> [RECORD EXTRACTS]
--------------------
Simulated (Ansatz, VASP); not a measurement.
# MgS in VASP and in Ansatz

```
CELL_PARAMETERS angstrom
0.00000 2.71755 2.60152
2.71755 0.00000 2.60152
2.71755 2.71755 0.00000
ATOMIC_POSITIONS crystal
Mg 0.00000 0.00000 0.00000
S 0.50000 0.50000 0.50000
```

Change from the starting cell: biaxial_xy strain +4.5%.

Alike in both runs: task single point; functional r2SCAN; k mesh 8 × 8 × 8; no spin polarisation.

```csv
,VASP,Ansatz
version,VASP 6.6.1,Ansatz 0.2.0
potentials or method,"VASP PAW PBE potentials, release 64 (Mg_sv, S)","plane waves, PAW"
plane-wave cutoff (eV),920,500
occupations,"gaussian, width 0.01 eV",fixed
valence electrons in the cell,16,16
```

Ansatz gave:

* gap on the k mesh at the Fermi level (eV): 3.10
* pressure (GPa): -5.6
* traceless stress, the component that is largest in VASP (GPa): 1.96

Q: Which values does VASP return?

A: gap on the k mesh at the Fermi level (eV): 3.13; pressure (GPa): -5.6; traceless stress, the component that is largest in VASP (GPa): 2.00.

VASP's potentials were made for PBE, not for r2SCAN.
--------------------

What you return must be an exact retyping of the lines above starting at the line with "Alike in both" and ending at the line with "Q: Which values does VASP return?", and nothing besides.

> [RESPONSE]
Alike in both runs: task single point; functional r2SCAN; k mesh 8 × 8 × 8; no spin polarisation.

```csv
,VASP,Ansatz
version,VASP 6.6.1,Ansatz 0.2.0
potentials or method,"VASP PAW PBE potentials, release 64 (Mg_sv, S)","plane waves, PAW"
plane-wave cutoff (eV),920,500
occupations,"gaussian, width 0.01 eV",fixed
valence electrons in the cell,16,16
```

Ansatz gave:

* gap on the k mesh at the Fermi level (eV): 3.10
* pressure (GPa): -5.6
* traceless stress, the component that is largest in VASP (GPa): 1.96

Q: Which values does VASP return?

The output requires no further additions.